Work instruction:
Lines outside the range are not wanted. Give again exactly the lines between the line holding "This is a report" and the line holding "### Step 2. Relaxing the period", inclusive, from the listing below.

********************
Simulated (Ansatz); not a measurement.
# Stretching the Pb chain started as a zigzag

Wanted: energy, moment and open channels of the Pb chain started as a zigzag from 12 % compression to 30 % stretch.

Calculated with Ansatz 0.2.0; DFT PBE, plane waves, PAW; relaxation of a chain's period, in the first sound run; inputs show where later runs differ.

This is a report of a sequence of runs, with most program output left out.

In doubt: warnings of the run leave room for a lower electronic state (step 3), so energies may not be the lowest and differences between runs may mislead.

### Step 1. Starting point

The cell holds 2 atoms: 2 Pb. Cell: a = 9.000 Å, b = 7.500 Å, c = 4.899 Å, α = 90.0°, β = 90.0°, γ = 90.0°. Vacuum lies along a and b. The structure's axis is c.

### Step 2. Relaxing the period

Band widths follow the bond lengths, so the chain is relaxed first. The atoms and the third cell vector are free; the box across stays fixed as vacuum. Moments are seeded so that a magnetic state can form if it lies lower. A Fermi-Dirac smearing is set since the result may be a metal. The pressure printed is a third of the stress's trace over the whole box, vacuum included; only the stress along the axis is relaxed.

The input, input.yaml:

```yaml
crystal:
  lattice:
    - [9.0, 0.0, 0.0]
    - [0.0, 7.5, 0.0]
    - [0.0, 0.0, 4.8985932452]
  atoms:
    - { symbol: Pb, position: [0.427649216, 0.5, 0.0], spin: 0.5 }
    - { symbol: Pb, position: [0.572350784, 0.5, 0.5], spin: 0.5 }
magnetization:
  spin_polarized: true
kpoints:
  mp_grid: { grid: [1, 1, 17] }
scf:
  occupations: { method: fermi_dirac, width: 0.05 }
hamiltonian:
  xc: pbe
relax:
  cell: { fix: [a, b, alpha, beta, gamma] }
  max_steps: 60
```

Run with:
********************

Reply:
This is a report of a sequence of runs, with most program output left out.

In doubt: warnings of the run leave room for a lower electronic state (step 3), so energies may not be the lowest and differences between runs may mislead.

### Step 1. Starting point

The cell holds 2 atoms: 2 Pb. Cell: a = 9.000 Å, b = 7.500 Å, c = 4.899 Å, α = 90.0°, β = 90.0°, γ = 90.0°. Vacuum lies along a and b. The structure's axis is c.

### Step 2. Relaxing the period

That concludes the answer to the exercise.